◇ ◇ ◇

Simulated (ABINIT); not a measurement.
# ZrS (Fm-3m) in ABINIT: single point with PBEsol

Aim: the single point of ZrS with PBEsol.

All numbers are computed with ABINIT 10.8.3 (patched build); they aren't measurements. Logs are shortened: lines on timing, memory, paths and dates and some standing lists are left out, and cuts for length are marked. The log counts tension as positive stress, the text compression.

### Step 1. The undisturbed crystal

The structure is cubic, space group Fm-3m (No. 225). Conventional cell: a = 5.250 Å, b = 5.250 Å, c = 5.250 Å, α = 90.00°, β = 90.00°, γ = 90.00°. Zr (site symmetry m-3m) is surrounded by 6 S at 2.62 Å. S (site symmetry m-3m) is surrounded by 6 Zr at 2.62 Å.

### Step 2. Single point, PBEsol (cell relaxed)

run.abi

◇ ◇ ◇

▶ BRIEF: Would it be possible to set down the full listing again, character for character?

▶ WORKED SOLUTION:
Simulated (ABINIT); not a measurement.
# ZrS (Fm-3m) in ABINIT: single point with PBEsol

Aim: the single point of ZrS with PBEsol.

All numbers are computed with ABINIT 10.8.3 (patched build); they aren't measurements. Logs are shortened: lines on timing, memory, paths and dates and some standing lists are left out, and cuts for length are marked. The log counts tension as positive stress, the text compression.

### Step 1. The undisturbed crystal

The structure is cubic, space group Fm-3m (No. 225). Conventional cell: a = 5.250 Å, b = 5.250 Å, c = 5.250 Å, α = 90.00°, β = 90.00°, γ = 90.00°. Zr (site symmetry m-3m) is surrounded by 6 S at 2.62 Å. S (site symmetry m-3m) is surrounded by 6 Zr at 2.62 Å.

### Step 2. Single point, PBEsol (cell relaxed)

run.abi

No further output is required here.